### Provided records
========
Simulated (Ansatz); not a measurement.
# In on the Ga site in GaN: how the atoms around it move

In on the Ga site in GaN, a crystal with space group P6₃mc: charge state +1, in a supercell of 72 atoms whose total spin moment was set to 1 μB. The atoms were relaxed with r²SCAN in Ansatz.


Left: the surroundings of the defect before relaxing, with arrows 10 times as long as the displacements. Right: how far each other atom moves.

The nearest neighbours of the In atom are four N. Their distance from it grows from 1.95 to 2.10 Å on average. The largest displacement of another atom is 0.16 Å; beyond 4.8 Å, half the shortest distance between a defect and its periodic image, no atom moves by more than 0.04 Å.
========

### Brief
A verbatim output of all the data above is needed.

### Task solution
Simulated (Ansatz); not a measurement.
# In on the Ga site in GaN: how the atoms around it move

In on the Ga site in GaN, a crystal with space group P6₃mc: charge state +1, in a supercell of 72 atoms whose total spin moment was set to 1 μB. The atoms were relaxed with r²SCAN in Ansatz.


Left: the surroundings of the defect before relaxing, with arrows 10 times as long as the displacements. Right: how far each other atom moves.

The nearest neighbours of the In atom are four N. Their distance from it grows from 1.95 to 2.10 Å on average. The largest displacement of another atom is 0.16 Å; beyond 4.8 Å, half the shortest distance between a defect and its periodic image, no atom moves by more than 0.04 Å.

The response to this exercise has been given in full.